Work instruction: Transcribe the data that follows. Match it character for character.

:::::

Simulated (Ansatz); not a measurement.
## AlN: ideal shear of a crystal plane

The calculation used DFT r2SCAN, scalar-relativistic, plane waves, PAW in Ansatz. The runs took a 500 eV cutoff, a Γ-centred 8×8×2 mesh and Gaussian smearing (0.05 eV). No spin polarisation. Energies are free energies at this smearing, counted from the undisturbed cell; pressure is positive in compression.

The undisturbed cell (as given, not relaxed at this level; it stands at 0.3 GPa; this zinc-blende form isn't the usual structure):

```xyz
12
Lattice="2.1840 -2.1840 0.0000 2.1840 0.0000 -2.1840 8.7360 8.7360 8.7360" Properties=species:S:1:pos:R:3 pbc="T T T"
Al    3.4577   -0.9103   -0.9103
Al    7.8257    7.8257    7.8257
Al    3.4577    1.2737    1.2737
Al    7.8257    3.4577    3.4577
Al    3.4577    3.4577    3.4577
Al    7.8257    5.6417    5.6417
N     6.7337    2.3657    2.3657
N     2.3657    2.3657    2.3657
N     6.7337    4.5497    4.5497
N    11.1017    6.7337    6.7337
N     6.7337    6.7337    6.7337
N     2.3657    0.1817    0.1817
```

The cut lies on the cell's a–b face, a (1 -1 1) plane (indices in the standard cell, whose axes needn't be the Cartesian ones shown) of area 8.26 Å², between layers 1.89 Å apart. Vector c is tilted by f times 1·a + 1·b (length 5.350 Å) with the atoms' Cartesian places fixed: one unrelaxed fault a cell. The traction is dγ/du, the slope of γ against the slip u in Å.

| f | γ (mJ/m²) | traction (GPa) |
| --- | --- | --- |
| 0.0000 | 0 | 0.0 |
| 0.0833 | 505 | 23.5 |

:::::

Reply:
Simulated (Ansatz); not a measurement.
## AlN: ideal shear of a crystal plane

The calculation used DFT r2SCAN, scalar-relativistic, plane waves, PAW in Ansatz. The runs took a 500 eV cutoff, a Γ-centred 8×8×2 mesh and Gaussian smearing (0.05 eV). No spin polarisation. Energies are free energies at this smearing, counted from the undisturbed cell; pressure is positive in compression.

The undisturbed cell (as given, not relaxed at this level; it stands at 0.3 GPa; this zinc-blende form isn't the usual structure):

```xyz
12
Lattice="2.1840 -2.1840 0.0000 2.1840 0.0000 -2.1840 8.7360 8.7360 8.7360" Properties=species:S:1:pos:R:3 pbc="T T T"
Al    3.4577   -0.9103   -0.9103
Al    7.8257    7.8257    7.8257
Al    3.4577    1.2737    1.2737
Al    7.8257    3.4577    3.4577
Al    3.4577    3.4577    3.4577
Al    7.8257    5.6417    5.6417
N     6.7337    2.3657    2.3657
N     2.3657    2.3657    2.3657
N     6.7337    4.5497    4.5497
N    11.1017    6.7337    6.7337
N     6.7337    6.7337    6.7337
N     2.3657    0.1817    0.1817
```

The cut lies on the cell's a–b face, a (1 -1 1) plane (indices in the standard cell, whose axes needn't be the Cartesian ones shown) of area 8.26 Å², between layers 1.89 Å apart. Vector c is tilted by f times 1·a + 1·b (length 5.350 Å) with the atoms' Cartesian places fixed: one unrelaxed fault a cell. The traction is dγ/du, the slope of γ against the slip u in Å.

| f | γ (mJ/m²) | traction (GPa) |
| --- | --- | --- |
| 0.0000 | 0 | 0.0 |
| 0.0833 | 505 | 23.5 |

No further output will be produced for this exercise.